↓

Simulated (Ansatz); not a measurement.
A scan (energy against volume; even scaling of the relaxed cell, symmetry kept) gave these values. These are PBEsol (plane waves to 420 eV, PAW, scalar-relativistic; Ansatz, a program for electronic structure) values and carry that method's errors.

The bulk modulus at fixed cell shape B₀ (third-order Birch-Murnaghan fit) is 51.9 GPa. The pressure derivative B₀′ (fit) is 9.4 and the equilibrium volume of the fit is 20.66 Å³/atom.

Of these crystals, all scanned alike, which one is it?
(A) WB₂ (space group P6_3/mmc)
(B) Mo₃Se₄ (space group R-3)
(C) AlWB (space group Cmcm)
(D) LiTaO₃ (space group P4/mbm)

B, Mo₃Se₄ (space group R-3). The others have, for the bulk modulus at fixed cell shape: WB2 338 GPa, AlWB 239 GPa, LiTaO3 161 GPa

↑

◆ Work task
Every record above should be written out exactly.

◆ Answer section
Simulated (Ansatz); not a measurement.
A scan (energy against volume; even scaling of the relaxed cell, symmetry kept) gave these values. These are PBEsol (plane waves to 420 eV, PAW, scalar-relativistic; Ansatz, a program for electronic structure) values and carry that method's errors.

The bulk modulus at fixed cell shape B₀ (third-order Birch-Murnaghan fit) is 51.9 GPa. The pressure derivative B₀′ (fit) is 9.4 and the equilibrium volume of the fit is 20.66 Å³/atom.

Of these crystals, all scanned alike, which one is it?
(A) WB₂ (space group P6_3/mmc)
(B) Mo₃Se₄ (space group R-3)
(C) AlWB (space group Cmcm)
(D) LiTaO₃ (space group P4/mbm)

B, Mo₃Se₄ (space group R-3). The others have, for the bulk modulus at fixed cell shape: WB2 338 GPa, AlWB 239 GPa, LiTaO3 161 GPa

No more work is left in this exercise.